Study material:
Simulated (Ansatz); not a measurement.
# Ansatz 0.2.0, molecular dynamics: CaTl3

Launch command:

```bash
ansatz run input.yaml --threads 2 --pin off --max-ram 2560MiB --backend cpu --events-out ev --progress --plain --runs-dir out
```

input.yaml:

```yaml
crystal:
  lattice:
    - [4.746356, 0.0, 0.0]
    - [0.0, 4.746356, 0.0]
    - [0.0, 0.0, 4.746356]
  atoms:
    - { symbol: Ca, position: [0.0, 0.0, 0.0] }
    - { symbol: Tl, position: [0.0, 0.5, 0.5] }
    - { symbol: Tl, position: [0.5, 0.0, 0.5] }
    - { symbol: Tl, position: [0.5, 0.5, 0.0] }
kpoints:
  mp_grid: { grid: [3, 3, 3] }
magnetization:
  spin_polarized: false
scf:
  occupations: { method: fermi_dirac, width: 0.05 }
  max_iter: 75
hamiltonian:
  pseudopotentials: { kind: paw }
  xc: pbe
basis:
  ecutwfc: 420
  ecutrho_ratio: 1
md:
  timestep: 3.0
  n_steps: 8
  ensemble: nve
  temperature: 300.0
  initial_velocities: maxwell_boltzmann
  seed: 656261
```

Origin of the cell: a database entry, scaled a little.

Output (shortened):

Brief: Write the entries above out again, unchanged and complete.

Response area:
Simulated (Ansatz); not a measurement.
# Ansatz 0.2.0, molecular dynamics: CaTl3

Launch command:

```bash
ansatz run input.yaml --threads 2 --pin off --max-ram 2560MiB --backend cpu --events-out ev --progress --plain --runs-dir out
```

input.yaml:

```yaml
crystal:
  lattice:
    - [4.746356, 0.0, 0.0]
    - [0.0, 4.746356, 0.0]
    - [0.0, 0.0, 4.746356]
  atoms:
    - { symbol: Ca, position: [0.0, 0.0, 0.0] }
    - { symbol: Tl, position: [0.0, 0.5, 0.5] }
    - { symbol: Tl, position: [0.5, 0.0, 0.5] }
    - { symbol: Tl, position: [0.5, 0.5, 0.0] }
kpoints:
  mp_grid: { grid: [3, 3, 3] }
magnetization:
  spin_polarized: false
scf:
  occupations: { method: fermi_dirac, width: 0.05 }
  max_iter: 75
hamiltonian:
  pseudopotentials: { kind: paw }
  xc: pbe
basis:
  ecutwfc: 420
  ecutrho_ratio: 1
md:
  timestep: 3.0
  n_steps: 8
  ensemble: nve
  temperature: 300.0
  initial_velocities: maxwell_boltzmann
  seed: 656261
```

Origin of the cell: a database entry, scaled a little.

Output (shortened):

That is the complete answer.